▶ Listed records:
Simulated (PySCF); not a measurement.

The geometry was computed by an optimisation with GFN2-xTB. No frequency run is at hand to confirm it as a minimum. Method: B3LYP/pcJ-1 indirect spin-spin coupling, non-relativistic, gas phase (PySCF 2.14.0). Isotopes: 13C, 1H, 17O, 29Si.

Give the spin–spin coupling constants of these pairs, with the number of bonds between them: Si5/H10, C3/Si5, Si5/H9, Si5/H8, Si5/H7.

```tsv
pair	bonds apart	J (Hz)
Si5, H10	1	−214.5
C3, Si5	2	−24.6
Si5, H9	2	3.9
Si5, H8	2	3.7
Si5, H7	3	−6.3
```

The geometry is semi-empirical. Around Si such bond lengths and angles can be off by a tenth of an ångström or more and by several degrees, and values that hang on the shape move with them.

▶ Work instruction: Copy out word for word each line of the listing, from the very first line down to the line containing "The geometry was", and stop after that line.

▶ Reply:
Simulated (PySCF); not a measurement.

The geometry was computed by an optimisation with GFN2-xTB. No frequency run is at hand to confirm it as a minimum. Method: B3LYP/pcJ-1 indirect spin-spin coupling, non-relativistic, gas phase (PySCF 2.14.0). Isotopes: 13C, 1H, 17O, 29Si.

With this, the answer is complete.